** Opening Supplied entries block **

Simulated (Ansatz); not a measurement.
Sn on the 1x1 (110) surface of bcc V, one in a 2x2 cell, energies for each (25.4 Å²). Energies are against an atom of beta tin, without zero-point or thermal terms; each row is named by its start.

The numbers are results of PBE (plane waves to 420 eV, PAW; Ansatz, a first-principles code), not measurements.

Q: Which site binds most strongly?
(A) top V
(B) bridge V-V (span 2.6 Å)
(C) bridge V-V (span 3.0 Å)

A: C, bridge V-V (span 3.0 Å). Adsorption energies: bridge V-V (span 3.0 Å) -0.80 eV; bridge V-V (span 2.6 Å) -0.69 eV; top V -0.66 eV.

** Closing Supplied entries block **

• _Brief_: Restate, word for word, the listing above from its first line through the line that contains "(C) bridge V-V (span 3.0 Å)", keeping both of those lines.

• _Problem solution_:
Simulated (Ansatz); not a measurement.
Sn on the 1x1 (110) surface of bcc V, one in a 2x2 cell, energies for each (25.4 Å²). Energies are against an atom of beta tin, without zero-point or thermal terms; each row is named by its start.

The numbers are results of PBE (plane waves to 420 eV, PAW; Ansatz, a first-principles code), not measurements.

Q: Which site binds most strongly?
(A) top V
(B) bridge V-V (span 2.6 Å)
(C) bridge V-V (span 3.0 Å)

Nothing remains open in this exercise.